── Data shown ──

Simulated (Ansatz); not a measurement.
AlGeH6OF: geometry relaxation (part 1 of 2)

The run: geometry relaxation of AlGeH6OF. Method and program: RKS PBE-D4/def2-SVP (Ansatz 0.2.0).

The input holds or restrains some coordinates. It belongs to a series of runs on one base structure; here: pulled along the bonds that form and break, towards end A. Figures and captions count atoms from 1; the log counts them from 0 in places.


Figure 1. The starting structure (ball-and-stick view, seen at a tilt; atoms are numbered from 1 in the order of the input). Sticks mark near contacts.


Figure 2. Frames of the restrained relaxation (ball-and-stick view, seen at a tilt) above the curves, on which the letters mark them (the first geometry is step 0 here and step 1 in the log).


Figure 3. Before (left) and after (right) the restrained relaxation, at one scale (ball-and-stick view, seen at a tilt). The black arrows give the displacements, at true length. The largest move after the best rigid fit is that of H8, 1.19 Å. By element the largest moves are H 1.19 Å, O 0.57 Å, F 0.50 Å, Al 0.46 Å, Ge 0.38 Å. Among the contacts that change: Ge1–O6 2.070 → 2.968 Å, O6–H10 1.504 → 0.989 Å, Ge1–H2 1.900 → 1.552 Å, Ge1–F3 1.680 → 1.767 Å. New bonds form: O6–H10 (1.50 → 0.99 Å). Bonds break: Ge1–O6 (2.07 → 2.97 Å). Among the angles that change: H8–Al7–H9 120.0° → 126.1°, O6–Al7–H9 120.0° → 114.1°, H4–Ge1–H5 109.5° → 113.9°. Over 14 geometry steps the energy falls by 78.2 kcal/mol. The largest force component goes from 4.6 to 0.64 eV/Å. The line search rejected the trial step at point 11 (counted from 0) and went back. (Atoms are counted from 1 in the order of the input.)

───

Exercise – Print every entry exactly as written.

Your solution –
Simulated (Ansatz); not a measurement.
AlGeH6OF: geometry relaxation (part 1 of 2)

The run: geometry relaxation of AlGeH6OF. Method and program: RKS PBE-D4/def2-SVP (Ansatz 0.2.0).

The input holds or restrains some coordinates. It belongs to a series of runs on one base structure; here: pulled along the bonds that form and break, towards end A. Figures and captions count atoms from 1; the log counts them from 0 in places.


Figure 1. The starting structure (ball-and-stick view, seen at a tilt; atoms are numbered from 1 in the order of the input). Sticks mark near contacts.


Figure 2. Frames of the restrained relaxation (ball-and-stick view, seen at a tilt) above the curves, on which the letters mark them (the first geometry is step 0 here and step 1 in the log).


Figure 3. Before (left) and after (right) the restrained relaxation, at one scale (ball-and-stick view, seen at a tilt). The black arrows give the displacements, at true length. The largest move after the best rigid fit is that of H8, 1.19 Å. By element the largest moves are H 1.19 Å, O 0.57 Å, F 0.50 Å, Al 0.46 Å, Ge 0.38 Å. Among the contacts that change: Ge1–O6 2.070 → 2.968 Å, O6–H10 1.504 → 0.989 Å, Ge1–H2 1.900 → 1.552 Å, Ge1–F3 1.680 → 1.767 Å. New bonds form: O6–H10 (1.50 → 0.99 Å). Bonds break: Ge1–O6 (2.07 → 2.97 Å). Among the angles that change: H8–Al7–H9 120.0° → 126.1°, O6–Al7–H9 120.0° → 114.1°, H4–Ge1–H5 109.5° → 113.9°. Over 14 geometry steps the energy falls by 78.2 kcal/mol. The largest force component goes from 4.6 to 0.64 eV/Å. The line search rejected the trial step at point 11 (counted from 0) and went back. (Atoms are counted from 1 in the order of the input.)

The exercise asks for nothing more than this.